## EXCERPTED DATA
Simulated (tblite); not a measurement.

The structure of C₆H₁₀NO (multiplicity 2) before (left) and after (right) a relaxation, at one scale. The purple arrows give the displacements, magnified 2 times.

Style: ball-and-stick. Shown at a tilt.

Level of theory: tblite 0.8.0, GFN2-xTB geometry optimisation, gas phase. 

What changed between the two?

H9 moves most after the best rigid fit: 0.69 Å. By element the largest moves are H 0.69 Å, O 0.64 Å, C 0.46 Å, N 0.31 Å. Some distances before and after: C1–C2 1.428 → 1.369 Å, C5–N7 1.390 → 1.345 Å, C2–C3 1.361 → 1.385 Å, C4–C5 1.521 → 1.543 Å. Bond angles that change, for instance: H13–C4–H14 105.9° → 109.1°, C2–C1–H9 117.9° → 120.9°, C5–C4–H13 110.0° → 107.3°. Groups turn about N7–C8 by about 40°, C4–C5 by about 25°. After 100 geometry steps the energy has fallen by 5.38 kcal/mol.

## ASSIGNED TASK
Give back exactly the lines from the first line of the records through the line holding "What changed between the two?", including both of those lines and leaving out all others.

## WRITTEN REPLY
Simulated (tblite); not a measurement.

The structure of C₆H₁₀NO (multiplicity 2) before (left) and after (right) a relaxation, at one scale. The purple arrows give the displacements, magnified 2 times.

Style: ball-and-stick. Shown at a tilt.

Level of theory: tblite 0.8.0, GFN2-xTB geometry optimisation, gas phase. 

What changed between the two?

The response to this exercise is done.